> _REQUIREMENT_: Start at the first record below and retype through the last, exactly.

————————

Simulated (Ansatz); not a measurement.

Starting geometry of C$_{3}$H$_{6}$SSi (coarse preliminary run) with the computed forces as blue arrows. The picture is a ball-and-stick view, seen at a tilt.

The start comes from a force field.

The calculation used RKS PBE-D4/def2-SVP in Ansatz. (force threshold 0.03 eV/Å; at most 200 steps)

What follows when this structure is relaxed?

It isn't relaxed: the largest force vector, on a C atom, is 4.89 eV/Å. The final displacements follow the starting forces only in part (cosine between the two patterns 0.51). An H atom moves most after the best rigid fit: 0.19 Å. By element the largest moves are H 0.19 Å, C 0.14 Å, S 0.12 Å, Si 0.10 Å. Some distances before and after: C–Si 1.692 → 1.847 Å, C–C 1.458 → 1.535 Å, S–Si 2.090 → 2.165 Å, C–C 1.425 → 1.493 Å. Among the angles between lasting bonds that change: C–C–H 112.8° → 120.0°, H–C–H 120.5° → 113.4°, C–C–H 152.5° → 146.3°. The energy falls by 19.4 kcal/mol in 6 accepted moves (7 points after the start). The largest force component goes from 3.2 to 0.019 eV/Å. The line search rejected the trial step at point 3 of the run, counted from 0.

————————

> _ANSWER AREA_:
Simulated (Ansatz); not a measurement.

Starting geometry of C$_{3}$H$_{6}$SSi (coarse preliminary run) with the computed forces as blue arrows. The picture is a ball-and-stick view, seen at a tilt.

The start comes from a force field.

The calculation used RKS PBE-D4/def2-SVP in Ansatz. (force threshold 0.03 eV/Å; at most 200 steps)

What follows when this structure is relaxed?

It isn't relaxed: the largest force vector, on a C atom, is 4.89 eV/Å. The final displacements follow the starting forces only in part (cosine between the two patterns 0.51). An H atom moves most after the best rigid fit: 0.19 Å. By element the largest moves are H 0.19 Å, C 0.14 Å, S 0.12 Å, Si 0.10 Å. Some distances before and after: C–Si 1.692 → 1.847 Å, C–C 1.458 → 1.535 Å, S–Si 2.090 → 2.165 Å, C–C 1.425 → 1.493 Å. Among the angles between lasting bonds that change: C–C–H 112.8° → 120.0°, H–C–H 120.5° → 113.4°, C–C–H 152.5° → 146.3°. The energy falls by 19.4 kcal/mol in 6 accepted moves (7 points after the start). The largest force component goes from 3.2 to 0.019 eV/Å. The line search rejected the trial step at point 3 of the run, counted from 0.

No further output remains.